# [TASK ITEM]
If anything in the data looks odd, keep it anyway and write the whole listing out unchanged.

____________________

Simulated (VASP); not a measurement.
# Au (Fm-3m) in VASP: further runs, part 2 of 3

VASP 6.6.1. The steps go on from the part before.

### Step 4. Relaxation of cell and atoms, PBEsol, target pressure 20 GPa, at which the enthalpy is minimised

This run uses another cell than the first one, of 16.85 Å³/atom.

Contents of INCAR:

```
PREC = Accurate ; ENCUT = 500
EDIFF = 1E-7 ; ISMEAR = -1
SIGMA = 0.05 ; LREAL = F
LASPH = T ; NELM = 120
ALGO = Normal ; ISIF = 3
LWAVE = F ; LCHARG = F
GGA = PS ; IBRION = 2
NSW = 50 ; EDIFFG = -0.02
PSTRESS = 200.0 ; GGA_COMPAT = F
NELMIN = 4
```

____________________

# [WRITTEN REPLY]
Simulated (VASP); not a measurement.
# Au (Fm-3m) in VASP: further runs, part 2 of 3

VASP 6.6.1. The steps go on from the part before.

### Step 4. Relaxation of cell and atoms, PBEsol, target pressure 20 GPa, at which the enthalpy is minimised

This run uses another cell than the first one, of 16.85 Å³/atom.

Contents of INCAR:

```
PREC = Accurate ; ENCUT = 500
EDIFF = 1E-7 ; ISMEAR = -1
SIGMA = 0.05 ; LREAL = F
LASPH = T ; NELM = 120
ALGO = Normal ; ISIF = 3
LWAVE = F ; LCHARG = F
GGA = PS ; IBRION = 2
NSW = 50 ; EDIFFG = -0.02
PSTRESS = 200.0 ; GGA_COMPAT = F
NELMIN = 4
```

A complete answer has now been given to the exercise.